*** The data Section Begins ***

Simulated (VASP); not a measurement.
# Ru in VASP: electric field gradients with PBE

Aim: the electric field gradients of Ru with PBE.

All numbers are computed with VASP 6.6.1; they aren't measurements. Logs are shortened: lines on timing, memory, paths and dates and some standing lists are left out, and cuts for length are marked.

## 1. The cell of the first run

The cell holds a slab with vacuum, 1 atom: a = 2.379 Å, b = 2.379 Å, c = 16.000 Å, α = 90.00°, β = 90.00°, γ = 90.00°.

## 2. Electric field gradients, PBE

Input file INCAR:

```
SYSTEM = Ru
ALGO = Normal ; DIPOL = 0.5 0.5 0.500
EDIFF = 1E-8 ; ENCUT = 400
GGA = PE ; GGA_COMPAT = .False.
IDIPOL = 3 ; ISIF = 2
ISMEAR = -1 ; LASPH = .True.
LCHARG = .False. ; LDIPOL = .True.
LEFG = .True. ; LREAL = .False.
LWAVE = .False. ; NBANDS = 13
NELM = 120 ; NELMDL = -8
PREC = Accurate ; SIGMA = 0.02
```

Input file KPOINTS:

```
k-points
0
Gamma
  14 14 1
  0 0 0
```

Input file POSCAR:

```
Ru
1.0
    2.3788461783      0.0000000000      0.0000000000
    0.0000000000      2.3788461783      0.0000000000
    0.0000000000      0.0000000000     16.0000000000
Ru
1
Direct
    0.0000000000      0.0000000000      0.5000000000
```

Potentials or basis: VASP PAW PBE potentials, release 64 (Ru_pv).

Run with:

*** The data Section Ends ***

Assignment: Set every line of the data down again, word for word.

Your solution:
Simulated (VASP); not a measurement.
# Ru in VASP: electric field gradients with PBE

Aim: the electric field gradients of Ru with PBE.

All numbers are computed with VASP 6.6.1; they aren't measurements. Logs are shortened: lines on timing, memory, paths and dates and some standing lists are left out, and cuts for length are marked.

## 1. The cell of the first run

The cell holds a slab with vacuum, 1 atom: a = 2.379 Å, b = 2.379 Å, c = 16.000 Å, α = 90.00°, β = 90.00°, γ = 90.00°.

## 2. Electric field gradients, PBE

Input file INCAR:

```
SYSTEM = Ru
ALGO = Normal ; DIPOL = 0.5 0.5 0.500
EDIFF = 1E-8 ; ENCUT = 400
GGA = PE ; GGA_COMPAT = .False.
IDIPOL = 3 ; ISIF = 2
ISMEAR = -1 ; LASPH = .True.
LCHARG = .False. ; LDIPOL = .True.
LEFG = .True. ; LREAL = .False.
LWAVE = .False. ; NBANDS = 13
NELM = 120 ; NELMDL = -8
PREC = Accurate ; SIGMA = 0.02
```

Input file KPOINTS:

```
k-points
0
Gamma
  14 14 1
  0 0 0
```

Input file POSCAR:

```
Ru
1.0
    2.3788461783      0.0000000000      0.0000000000
    0.0000000000      2.3788461783      0.0000000000
    0.0000000000      0.0000000000     16.0000000000
Ru
1
Direct
    0.0000000000      0.0000000000      0.5000000000
```

Potentials or basis: VASP PAW PBE potentials, release 64 (Ru_pv).

Run with:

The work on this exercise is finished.